WORK ITEM → Reproduce word for word the lines between those holding "Level of theory: DFT" and "into something else?", inclusive, and nothing else from the data below.

EXERCISE DATA →
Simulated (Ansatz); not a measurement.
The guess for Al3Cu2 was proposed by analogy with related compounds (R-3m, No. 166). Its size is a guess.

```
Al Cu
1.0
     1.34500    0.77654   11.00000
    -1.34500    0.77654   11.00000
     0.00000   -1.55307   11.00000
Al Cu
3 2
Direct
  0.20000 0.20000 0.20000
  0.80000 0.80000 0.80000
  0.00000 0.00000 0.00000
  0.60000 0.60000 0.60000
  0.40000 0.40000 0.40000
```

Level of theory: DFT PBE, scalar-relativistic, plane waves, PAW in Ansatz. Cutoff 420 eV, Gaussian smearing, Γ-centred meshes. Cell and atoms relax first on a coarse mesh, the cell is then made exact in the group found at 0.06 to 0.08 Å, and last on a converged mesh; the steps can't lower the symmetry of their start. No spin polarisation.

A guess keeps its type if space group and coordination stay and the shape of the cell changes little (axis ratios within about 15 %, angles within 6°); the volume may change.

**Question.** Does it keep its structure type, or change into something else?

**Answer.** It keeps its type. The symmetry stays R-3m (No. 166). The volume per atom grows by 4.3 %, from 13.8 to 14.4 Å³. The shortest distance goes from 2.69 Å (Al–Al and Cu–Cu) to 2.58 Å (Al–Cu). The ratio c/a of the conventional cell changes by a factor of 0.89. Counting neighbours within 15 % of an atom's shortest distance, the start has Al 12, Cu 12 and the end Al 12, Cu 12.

EXPECTED ANSWER →
Level of theory: DFT PBE, scalar-relativistic, plane waves, PAW in Ansatz. Cutoff 420 eV, Gaussian smearing, Γ-centred meshes. Cell and atoms relax first on a coarse mesh, the cell is then made exact in the group found at 0.06 to 0.08 Å, and last on a converged mesh; the steps can't lower the symmetry of their start. No spin polarisation.

A guess keeps its type if space group and coordination stay and the shape of the cell changes little (axis ratios within about 15 %, angles within 6°); the volume may change.

**Question.** Does it keep its structure type, or change into something else?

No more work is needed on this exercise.